• **Work item**
The first line of the entries below, the line containing "A slip made", and every line between them should be repeated exactly, and nothing else.

• **Data under study**
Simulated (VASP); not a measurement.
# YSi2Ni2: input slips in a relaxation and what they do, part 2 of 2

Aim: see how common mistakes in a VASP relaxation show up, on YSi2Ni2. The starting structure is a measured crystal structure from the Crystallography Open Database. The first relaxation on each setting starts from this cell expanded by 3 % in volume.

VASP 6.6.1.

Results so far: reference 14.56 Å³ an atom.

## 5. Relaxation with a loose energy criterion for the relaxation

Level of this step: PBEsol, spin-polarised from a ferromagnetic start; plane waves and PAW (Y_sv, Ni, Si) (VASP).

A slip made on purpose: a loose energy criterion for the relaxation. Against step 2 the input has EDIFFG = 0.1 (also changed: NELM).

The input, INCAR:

• **Task result**
Simulated (VASP); not a measurement.
# YSi2Ni2: input slips in a relaxation and what they do, part 2 of 2

Aim: see how common mistakes in a VASP relaxation show up, on YSi2Ni2. The starting structure is a measured crystal structure from the Crystallography Open Database. The first relaxation on each setting starts from this cell expanded by 3 % in volume.

VASP 6.6.1.

Results so far: reference 14.56 Å³ an atom.

## 5. Relaxation with a loose energy criterion for the relaxation

Level of this step: PBEsol, spin-polarised from a ferromagnetic start; plane waves and PAW (Y_sv, Ni, Si) (VASP).

A slip made on purpose: a loose energy criterion for the relaxation. Against step 2 the input has EDIFFG = 0.1 (also changed: NELM).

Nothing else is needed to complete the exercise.